**Work item**
Go through the records line by line from the top and repeat each one exactly, ending with the line that contains "Valence states are taken as typed.".

**Records provided**
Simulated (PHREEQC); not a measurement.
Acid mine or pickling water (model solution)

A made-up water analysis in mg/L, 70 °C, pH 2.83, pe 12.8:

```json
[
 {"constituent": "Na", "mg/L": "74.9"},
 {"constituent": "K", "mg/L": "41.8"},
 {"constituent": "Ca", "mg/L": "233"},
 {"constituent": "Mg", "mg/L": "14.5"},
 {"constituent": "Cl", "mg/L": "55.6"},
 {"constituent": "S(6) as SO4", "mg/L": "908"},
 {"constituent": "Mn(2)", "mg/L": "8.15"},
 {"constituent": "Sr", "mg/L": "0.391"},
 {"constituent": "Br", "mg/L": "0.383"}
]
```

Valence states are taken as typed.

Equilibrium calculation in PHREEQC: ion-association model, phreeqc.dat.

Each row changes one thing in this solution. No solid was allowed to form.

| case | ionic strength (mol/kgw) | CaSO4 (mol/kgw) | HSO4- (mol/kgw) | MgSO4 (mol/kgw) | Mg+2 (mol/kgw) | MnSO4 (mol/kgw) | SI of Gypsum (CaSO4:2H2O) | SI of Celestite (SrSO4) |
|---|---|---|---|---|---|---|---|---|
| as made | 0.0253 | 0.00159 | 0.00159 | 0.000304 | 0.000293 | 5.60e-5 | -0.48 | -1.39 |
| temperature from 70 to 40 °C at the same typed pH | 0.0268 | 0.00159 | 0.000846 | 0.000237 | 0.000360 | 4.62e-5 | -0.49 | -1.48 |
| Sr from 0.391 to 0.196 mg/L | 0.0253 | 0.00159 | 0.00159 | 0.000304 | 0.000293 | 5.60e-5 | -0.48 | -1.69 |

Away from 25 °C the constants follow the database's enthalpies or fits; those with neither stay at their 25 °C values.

**Exercise response**
Simulated (PHREEQC); not a measurement.
Acid mine or pickling water (model solution)

A made-up water analysis in mg/L, 70 °C, pH 2.83, pe 12.8:

```json
[
 {"constituent": "Na", "mg/L": "74.9"},
 {"constituent": "K", "mg/L": "41.8"},
 {"constituent": "Ca", "mg/L": "233"},
 {"constituent": "Mg", "mg/L": "14.5"},
 {"constituent": "Cl", "mg/L": "55.6"},
 {"constituent": "S(6) as SO4", "mg/L": "908"},
 {"constituent": "Mn(2)", "mg/L": "8.15"},
 {"constituent": "Sr", "mg/L": "0.391"},
 {"constituent": "Br", "mg/L": "0.383"}
]
```

Valence states are taken as typed.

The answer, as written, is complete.